• [Activity]: In the listing beneath this line, copy exactly the lines starting with the one containing "Å³ | 0.0 GPa |" and going on through the one containing "Å³ | 0.8 GPa |".

Data supplied START
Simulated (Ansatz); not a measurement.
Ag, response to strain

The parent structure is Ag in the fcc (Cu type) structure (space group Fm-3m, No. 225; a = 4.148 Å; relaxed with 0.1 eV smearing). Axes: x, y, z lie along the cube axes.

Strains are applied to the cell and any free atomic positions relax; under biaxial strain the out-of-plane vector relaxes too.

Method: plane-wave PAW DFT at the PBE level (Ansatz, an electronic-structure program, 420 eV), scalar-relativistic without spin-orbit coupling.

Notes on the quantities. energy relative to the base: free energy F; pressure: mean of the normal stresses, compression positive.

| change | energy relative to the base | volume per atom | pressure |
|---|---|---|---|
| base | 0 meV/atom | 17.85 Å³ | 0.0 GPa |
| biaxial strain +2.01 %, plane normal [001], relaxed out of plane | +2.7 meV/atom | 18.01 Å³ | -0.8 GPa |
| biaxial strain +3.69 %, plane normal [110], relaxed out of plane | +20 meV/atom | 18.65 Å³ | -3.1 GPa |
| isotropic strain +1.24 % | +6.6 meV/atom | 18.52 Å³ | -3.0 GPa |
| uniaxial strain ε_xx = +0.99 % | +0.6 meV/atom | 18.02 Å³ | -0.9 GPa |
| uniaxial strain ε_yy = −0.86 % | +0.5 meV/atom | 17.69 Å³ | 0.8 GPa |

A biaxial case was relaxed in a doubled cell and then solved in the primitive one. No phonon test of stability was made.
Data supplied END

• [Answer area]:
| base | 0 meV/atom | 17.85 Å³ | 0.0 GPa |
| biaxial strain +2.01 %, plane normal [001], relaxed out of plane | +2.7 meV/atom | 18.01 Å³ | -0.8 GPa |
| biaxial strain +3.69 %, plane normal [110], relaxed out of plane | +20 meV/atom | 18.65 Å³ | -3.1 GPa |
| isotropic strain +1.24 % | +6.6 meV/atom | 18.52 Å³ | -3.0 GPa |
| uniaxial strain ε_xx = +0.99 % | +0.6 meV/atom | 18.02 Å³ | -0.9 GPa |
| uniaxial strain ε_yy = −0.86 % | +0.5 meV/atom | 17.69 Å³ | 0.8 GPa |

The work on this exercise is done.